##### RAW DATA #####
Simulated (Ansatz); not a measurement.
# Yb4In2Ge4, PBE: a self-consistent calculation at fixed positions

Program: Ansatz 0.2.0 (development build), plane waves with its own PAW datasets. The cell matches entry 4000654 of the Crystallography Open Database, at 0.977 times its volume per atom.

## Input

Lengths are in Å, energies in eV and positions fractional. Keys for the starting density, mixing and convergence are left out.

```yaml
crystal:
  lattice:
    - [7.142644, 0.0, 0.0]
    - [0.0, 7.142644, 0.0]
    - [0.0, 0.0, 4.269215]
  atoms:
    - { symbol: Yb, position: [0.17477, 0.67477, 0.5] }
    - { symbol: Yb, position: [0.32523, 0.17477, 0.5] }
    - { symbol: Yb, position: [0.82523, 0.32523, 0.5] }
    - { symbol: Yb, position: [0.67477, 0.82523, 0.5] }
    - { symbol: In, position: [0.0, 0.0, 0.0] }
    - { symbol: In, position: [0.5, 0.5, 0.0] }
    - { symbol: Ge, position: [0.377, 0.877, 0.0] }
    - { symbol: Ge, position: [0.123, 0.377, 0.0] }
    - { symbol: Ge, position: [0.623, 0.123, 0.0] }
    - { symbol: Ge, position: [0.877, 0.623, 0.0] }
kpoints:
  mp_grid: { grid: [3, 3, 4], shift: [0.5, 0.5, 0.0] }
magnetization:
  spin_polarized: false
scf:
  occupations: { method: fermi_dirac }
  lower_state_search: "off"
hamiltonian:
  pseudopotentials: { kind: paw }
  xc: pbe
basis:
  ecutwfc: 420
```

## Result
#####

Output the entire listing exactly as written.

ANSWER BOX:
Simulated (Ansatz); not a measurement.
# Yb4In2Ge4, PBE: a self-consistent calculation at fixed positions

Program: Ansatz 0.2.0 (development build), plane waves with its own PAW datasets. The cell matches entry 4000654 of the Crystallography Open Database, at 0.977 times its volume per atom.

## Input

Lengths are in Å, energies in eV and positions fractional. Keys for the starting density, mixing and convergence are left out.

```yaml
crystal:
  lattice:
    - [7.142644, 0.0, 0.0]
    - [0.0, 7.142644, 0.0]
    - [0.0, 0.0, 4.269215]
  atoms:
    - { symbol: Yb, position: [0.17477, 0.67477, 0.5] }
    - { symbol: Yb, position: [0.32523, 0.17477, 0.5] }
    - { symbol: Yb, position: [0.82523, 0.32523, 0.5] }
    - { symbol: Yb, position: [0.67477, 0.82523, 0.5] }
    - { symbol: In, position: [0.0, 0.0, 0.0] }
    - { symbol: In, position: [0.5, 0.5, 0.0] }
    - { symbol: Ge, position: [0.377, 0.877, 0.0] }
    - { symbol: Ge, position: [0.123, 0.377, 0.0] }
    - { symbol: Ge, position: [0.623, 0.123, 0.0] }
    - { symbol: Ge, position: [0.877, 0.623, 0.0] }
kpoints:
  mp_grid: { grid: [3, 3, 4], shift: [0.5, 0.5, 0.0] }
magnetization:
  spin_polarized: false
scf:
  occupations: { method: fermi_dirac }
  lower_state_search: "off"
hamiltonian:
  pseudopotentials: { kind: paw }
  xc: pbe
basis:
  ecutwfc: 420
```

## Result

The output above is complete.